Work task:
Every line of the data should be output word for word.

Information provided:
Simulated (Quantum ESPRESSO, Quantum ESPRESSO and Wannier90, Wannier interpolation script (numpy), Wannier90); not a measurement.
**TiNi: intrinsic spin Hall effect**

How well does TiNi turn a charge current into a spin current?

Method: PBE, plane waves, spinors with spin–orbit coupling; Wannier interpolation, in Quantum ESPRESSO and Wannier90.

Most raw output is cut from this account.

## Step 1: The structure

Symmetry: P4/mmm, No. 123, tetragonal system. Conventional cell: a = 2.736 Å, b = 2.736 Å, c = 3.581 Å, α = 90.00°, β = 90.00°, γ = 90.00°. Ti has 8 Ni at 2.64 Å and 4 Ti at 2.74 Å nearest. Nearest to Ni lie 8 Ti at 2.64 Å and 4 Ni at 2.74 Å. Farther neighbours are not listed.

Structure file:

Answer section:
Simulated (Quantum ESPRESSO, Quantum ESPRESSO and Wannier90, Wannier interpolation script (numpy), Wannier90); not a measurement.
**TiNi: intrinsic spin Hall effect**

How well does TiNi turn a charge current into a spin current?

Method: PBE, plane waves, spinors with spin–orbit coupling; Wannier interpolation, in Quantum ESPRESSO and Wannier90.

Most raw output is cut from this account.

## Step 1: The structure

Symmetry: P4/mmm, No. 123, tetragonal system. Conventional cell: a = 2.736 Å, b = 2.736 Å, c = 3.581 Å, α = 90.00°, β = 90.00°, γ = 90.00°. Ti has 8 Ni at 2.64 Å and 4 Ti at 2.74 Å nearest. Nearest to Ni lie 8 Ti at 2.64 Å and 4 Ni at 2.74 Å. Farther neighbours are not listed.

Structure file:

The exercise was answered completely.